### Task item
Return the full listing exactly as it is written.

### Source data
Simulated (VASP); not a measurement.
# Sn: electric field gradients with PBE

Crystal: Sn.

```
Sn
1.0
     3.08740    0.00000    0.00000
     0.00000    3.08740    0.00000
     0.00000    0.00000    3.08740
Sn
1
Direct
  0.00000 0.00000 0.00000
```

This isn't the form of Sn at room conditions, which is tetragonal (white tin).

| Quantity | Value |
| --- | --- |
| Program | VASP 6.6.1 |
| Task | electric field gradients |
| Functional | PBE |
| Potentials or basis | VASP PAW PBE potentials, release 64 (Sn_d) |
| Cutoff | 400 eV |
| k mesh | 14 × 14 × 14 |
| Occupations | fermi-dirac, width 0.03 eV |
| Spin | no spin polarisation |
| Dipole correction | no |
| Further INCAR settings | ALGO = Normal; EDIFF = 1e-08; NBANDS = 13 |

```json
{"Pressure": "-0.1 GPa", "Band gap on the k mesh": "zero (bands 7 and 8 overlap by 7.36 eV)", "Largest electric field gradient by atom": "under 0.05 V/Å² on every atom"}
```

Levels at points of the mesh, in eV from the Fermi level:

### Exercise answer
Simulated (VASP); not a measurement.
# Sn: electric field gradients with PBE

Crystal: Sn.

```
Sn
1.0
     3.08740    0.00000    0.00000
     0.00000    3.08740    0.00000
     0.00000    0.00000    3.08740
Sn
1
Direct
  0.00000 0.00000 0.00000
```

This isn't the form of Sn at room conditions, which is tetragonal (white tin).

| Quantity | Value |
| --- | --- |
| Program | VASP 6.6.1 |
| Task | electric field gradients |
| Functional | PBE |
| Potentials or basis | VASP PAW PBE potentials, release 64 (Sn_d) |
| Cutoff | 400 eV |
| k mesh | 14 × 14 × 14 |
| Occupations | fermi-dirac, width 0.03 eV |
| Spin | no spin polarisation |
| Dipole correction | no |
| Further INCAR settings | ALGO = Normal; EDIFF = 1e-08; NBANDS = 13 |

```json
{"Pressure": "-0.1 GPa", "Band gap on the k mesh": "zero (bands 7 and 8 overlap by 7.36 eV)", "Largest electric field gradient by atom": "under 0.05 V/Å² on every atom"}
```

Levels at points of the mesh, in eV from the Fermi level:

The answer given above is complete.